> _Exercise_
Nothing but an exact repetition of the entries should appear in the answer.

==============================

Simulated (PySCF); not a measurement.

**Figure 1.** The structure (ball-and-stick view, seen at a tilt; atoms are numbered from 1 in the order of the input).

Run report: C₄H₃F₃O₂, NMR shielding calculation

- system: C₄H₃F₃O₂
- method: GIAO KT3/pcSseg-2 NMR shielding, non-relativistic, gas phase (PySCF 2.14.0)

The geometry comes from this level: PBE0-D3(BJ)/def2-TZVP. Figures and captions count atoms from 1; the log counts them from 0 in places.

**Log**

==============================

> _Problem solution_
Simulated (PySCF); not a measurement.

**Figure 1.** The structure (ball-and-stick view, seen at a tilt; atoms are numbered from 1 in the order of the input).

Run report: C₄H₃F₃O₂, NMR shielding calculation

- system: C₄H₃F₃O₂
- method: GIAO KT3/pcSseg-2 NMR shielding, non-relativistic, gas phase (PySCF 2.14.0)

The geometry comes from this level: PBE0-D3(BJ)/def2-TZVP. Figures and captions count atoms from 1; the log counts them from 0 in places.

**Log**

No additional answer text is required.